## SOURCE DATA
■ ■ ■ ■
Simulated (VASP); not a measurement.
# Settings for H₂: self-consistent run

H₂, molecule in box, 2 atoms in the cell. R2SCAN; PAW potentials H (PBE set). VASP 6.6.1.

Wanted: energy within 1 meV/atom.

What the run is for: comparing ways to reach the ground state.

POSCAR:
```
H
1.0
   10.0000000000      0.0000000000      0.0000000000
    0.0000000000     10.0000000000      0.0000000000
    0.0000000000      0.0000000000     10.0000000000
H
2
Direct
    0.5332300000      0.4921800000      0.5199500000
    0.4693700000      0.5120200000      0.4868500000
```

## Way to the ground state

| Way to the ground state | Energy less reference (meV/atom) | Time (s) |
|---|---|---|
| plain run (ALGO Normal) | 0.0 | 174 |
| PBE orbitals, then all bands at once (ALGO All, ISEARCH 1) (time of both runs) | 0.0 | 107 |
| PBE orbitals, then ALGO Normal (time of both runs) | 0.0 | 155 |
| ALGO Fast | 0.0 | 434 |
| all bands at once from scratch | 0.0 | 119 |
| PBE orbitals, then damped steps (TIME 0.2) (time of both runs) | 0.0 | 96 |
■ ■ ■ ■

## ASSIGNED TASK
All lines above between those holding "What the run" and "0.0 | 119 |", inclusive, must be set down unchanged, and no other line may be included.

## PROBLEM SOLUTION
What the run is for: comparing ways to reach the ground state.

POSCAR:
```
H
1.0
   10.0000000000      0.0000000000      0.0000000000
    0.0000000000     10.0000000000      0.0000000000
    0.0000000000      0.0000000000     10.0000000000
H
2
Direct
    0.5332300000      0.4921800000      0.5199500000
    0.4693700000      0.5120200000      0.4868500000
```

## Way to the ground state

| Way to the ground state | Energy less reference (meV/atom) | Time (s) |
|---|---|---|
| plain run (ALGO Normal) | 0.0 | 174 |
| PBE orbitals, then all bands at once (ALGO All, ISEARCH 1) (time of both runs) | 0.0 | 107 |
| PBE orbitals, then ALGO Normal (time of both runs) | 0.0 | 155 |
| ALGO Fast | 0.0 | 434 |
| all bands at once from scratch | 0.0 | 119 |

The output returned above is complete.